═══

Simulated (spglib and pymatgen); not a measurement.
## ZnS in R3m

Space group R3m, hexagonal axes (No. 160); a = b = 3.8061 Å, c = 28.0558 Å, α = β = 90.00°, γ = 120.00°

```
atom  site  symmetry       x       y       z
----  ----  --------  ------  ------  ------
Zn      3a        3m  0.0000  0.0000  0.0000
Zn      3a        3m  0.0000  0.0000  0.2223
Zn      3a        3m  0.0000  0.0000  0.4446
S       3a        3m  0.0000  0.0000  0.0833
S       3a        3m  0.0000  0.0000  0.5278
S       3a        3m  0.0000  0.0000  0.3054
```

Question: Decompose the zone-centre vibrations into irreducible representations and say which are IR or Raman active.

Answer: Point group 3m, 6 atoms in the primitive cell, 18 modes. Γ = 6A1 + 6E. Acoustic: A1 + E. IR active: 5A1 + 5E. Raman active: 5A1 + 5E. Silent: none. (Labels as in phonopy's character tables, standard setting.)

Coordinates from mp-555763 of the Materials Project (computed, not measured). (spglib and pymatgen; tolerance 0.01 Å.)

═══

Set every line down again exactly. Begin with the first line of the entries and finish with the line containing "Answer: Point group".

Simulated (spglib and pymatgen); not a measurement.
## ZnS in R3m

Space group R3m, hexagonal axes (No. 160); a = b = 3.8061 Å, c = 28.0558 Å, α = β = 90.00°, γ = 120.00°

```
atom  site  symmetry       x       y       z
----  ----  --------  ------  ------  ------
Zn      3a        3m  0.0000  0.0000  0.0000
Zn      3a        3m  0.0000  0.0000  0.2223
Zn      3a        3m  0.0000  0.0000  0.4446
S       3a        3m  0.0000  0.0000  0.0833
S       3a        3m  0.0000  0.0000  0.5278
S       3a        3m  0.0000  0.0000  0.3054
```

Question: Decompose the zone-centre vibrations into irreducible representations and say which are IR or Raman active.

Answer: Point group 3m, 6 atoms in the primitive cell, 18 modes. Γ = 6A1 + 6E. Acoustic: A1 + E. IR active: 5A1 + 5E. Raman active: 5A1 + 5E. Silent: none. (Labels as in phonopy's character tables, standard setting.)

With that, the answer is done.